Action item: Exactly the lines from the beginning of the material to the line with "- Further INCAR" are to be repeated, both ends included.

Supplied entries:
· · ·
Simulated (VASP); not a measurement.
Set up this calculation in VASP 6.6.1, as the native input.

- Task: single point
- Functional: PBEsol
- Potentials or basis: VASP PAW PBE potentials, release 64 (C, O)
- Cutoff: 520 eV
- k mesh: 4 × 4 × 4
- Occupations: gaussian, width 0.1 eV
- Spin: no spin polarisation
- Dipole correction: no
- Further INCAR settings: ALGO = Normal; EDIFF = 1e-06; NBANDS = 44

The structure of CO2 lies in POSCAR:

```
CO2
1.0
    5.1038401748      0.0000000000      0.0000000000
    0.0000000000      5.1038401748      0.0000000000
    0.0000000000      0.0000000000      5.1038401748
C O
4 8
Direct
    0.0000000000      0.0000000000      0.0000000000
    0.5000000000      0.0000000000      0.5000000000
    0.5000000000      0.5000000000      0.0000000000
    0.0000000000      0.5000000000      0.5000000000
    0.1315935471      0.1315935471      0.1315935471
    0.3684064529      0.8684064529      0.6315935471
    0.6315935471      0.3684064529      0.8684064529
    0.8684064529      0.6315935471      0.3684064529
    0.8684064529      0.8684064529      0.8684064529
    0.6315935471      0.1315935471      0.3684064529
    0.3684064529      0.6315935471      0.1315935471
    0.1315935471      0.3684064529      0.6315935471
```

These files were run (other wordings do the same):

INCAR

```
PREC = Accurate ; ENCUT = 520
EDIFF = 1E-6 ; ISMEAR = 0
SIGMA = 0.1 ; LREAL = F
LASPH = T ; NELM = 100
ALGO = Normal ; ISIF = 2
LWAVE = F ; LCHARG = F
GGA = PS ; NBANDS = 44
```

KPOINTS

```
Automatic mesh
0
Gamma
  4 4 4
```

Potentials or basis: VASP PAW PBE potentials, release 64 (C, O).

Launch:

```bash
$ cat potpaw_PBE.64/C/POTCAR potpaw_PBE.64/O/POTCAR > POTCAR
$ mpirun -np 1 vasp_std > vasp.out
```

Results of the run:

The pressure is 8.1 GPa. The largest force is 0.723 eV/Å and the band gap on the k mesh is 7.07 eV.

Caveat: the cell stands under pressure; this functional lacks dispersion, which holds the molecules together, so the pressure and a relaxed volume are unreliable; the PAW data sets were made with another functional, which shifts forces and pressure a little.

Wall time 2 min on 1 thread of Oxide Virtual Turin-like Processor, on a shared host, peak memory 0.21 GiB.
· · ·

Problem solution:
Simulated (VASP); not a measurement.
Set up this calculation in VASP 6.6.1, as the native input.

- Task: single point
- Functional: PBEsol
- Potentials or basis: VASP PAW PBE potentials, release 64 (C, O)
- Cutoff: 520 eV
- k mesh: 4 × 4 × 4
- Occupations: gaussian, width 0.1 eV
- Spin: no spin polarisation
- Dipole correction: no
- Further INCAR settings: ALGO = Normal; EDIFF = 1e-06; NBANDS = 44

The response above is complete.